Information given START

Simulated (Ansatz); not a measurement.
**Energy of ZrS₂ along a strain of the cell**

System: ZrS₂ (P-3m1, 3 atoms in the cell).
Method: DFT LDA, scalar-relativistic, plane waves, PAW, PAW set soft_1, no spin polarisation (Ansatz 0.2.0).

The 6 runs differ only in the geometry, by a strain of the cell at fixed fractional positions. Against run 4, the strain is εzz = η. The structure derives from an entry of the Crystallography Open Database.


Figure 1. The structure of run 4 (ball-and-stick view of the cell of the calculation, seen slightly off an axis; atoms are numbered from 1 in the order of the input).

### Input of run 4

Information given END

*Assigned task*.
From the top of the material above, please transcribe each line exactly. Include the line with "Figure 1. The" and end there.

*Result*.
Simulated (Ansatz); not a measurement.
**Energy of ZrS₂ along a strain of the cell**

System: ZrS₂ (P-3m1, 3 atoms in the cell).
Method: DFT LDA, scalar-relativistic, plane waves, PAW, PAW set soft_1, no spin polarisation (Ansatz 0.2.0).

The 6 runs differ only in the geometry, by a strain of the cell at fixed fractional positions. Against run 4, the strain is εzz = η. The structure derives from an entry of the Crystallography Open Database.


Figure 1. The structure of run 4 (ball-and-stick view of the cell of the calculation, seen slightly off an axis; atoms are numbered from 1 in the order of the input).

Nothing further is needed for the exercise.